Assignment: Reproduce exactly the lines from the top of the records below through the line holding "- k-points at the start of the run: 56".

Data provided: Begin
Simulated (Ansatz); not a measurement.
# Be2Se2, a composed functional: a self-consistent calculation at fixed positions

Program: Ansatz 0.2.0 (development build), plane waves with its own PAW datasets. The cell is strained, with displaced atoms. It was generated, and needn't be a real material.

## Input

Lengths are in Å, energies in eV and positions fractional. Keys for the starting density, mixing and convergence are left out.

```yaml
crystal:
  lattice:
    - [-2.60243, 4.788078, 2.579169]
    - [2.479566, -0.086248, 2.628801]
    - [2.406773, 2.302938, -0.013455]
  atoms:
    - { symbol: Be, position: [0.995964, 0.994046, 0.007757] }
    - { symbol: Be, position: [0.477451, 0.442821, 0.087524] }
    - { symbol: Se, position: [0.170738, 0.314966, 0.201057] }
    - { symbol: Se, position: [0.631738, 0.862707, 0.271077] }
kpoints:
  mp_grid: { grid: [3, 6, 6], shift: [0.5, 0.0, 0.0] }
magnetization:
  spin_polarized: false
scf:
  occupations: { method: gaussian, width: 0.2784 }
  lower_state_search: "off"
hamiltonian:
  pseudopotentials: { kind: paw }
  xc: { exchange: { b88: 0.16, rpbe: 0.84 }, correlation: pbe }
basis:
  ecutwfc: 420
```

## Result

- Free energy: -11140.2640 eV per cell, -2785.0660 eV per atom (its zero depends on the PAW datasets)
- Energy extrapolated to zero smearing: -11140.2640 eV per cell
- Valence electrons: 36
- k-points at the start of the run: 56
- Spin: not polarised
Data provided: End

Task answer:
Simulated (Ansatz); not a measurement.
# Be2Se2, a composed functional: a self-consistent calculation at fixed positions

Program: Ansatz 0.2.0 (development build), plane waves with its own PAW datasets. The cell is strained, with displaced atoms. It was generated, and needn't be a real material.

## Input

Lengths are in Å, energies in eV and positions fractional. Keys for the starting density, mixing and convergence are left out.

```yaml
crystal:
  lattice:
    - [-2.60243, 4.788078, 2.579169]
    - [2.479566, -0.086248, 2.628801]
    - [2.406773, 2.302938, -0.013455]
  atoms:
    - { symbol: Be, position: [0.995964, 0.994046, 0.007757] }
    - { symbol: Be, position: [0.477451, 0.442821, 0.087524] }
    - { symbol: Se, position: [0.170738, 0.314966, 0.201057] }
    - { symbol: Se, position: [0.631738, 0.862707, 0.271077] }
kpoints:
  mp_grid: { grid: [3, 6, 6], shift: [0.5, 0.0, 0.0] }
magnetization:
  spin_polarized: false
scf:
  occupations: { method: gaussian, width: 0.2784 }
  lower_state_search: "off"
hamiltonian:
  pseudopotentials: { kind: paw }
  xc: { exchange: { b88: 0.16, rpbe: 0.84 }, correlation: pbe }
basis:
  ecutwfc: 420
```

## Result

- Free energy: -11140.2640 eV per cell, -2785.0660 eV per atom (its zero depends on the PAW datasets)
- Energy extrapolated to zero smearing: -11140.2640 eV per cell
- Valence electrons: 36
- k-points at the start of the run: 56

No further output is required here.